Supplied entries —
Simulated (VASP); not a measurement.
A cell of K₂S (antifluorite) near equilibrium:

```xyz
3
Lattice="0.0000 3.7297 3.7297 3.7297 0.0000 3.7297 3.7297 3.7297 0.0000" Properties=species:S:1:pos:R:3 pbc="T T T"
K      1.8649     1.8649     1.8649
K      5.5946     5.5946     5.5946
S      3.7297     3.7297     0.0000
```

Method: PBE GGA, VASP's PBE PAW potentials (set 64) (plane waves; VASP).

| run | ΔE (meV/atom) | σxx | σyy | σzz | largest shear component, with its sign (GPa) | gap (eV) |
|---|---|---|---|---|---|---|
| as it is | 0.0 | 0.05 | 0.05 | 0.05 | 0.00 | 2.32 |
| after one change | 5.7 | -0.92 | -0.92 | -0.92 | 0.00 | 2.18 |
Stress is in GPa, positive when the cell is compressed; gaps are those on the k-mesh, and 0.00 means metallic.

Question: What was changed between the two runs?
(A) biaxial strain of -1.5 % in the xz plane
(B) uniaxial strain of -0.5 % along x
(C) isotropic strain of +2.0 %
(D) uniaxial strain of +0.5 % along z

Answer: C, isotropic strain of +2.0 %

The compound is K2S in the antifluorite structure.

Task item —
Reproduce exactly, and only, the part of the listing above that begins at the line with "(A) biaxial strain of -1.5 % in the xz plane" and goes on through the line with "Answer: C, isotropic strain of +2.0 %".

Task answer —
(A) biaxial strain of -1.5 % in the xz plane
(B) uniaxial strain of -0.5 % along x
(C) isotropic strain of +2.0 %
(D) uniaxial strain of +0.5 % along z

Answer: C, isotropic strain of +2.0 %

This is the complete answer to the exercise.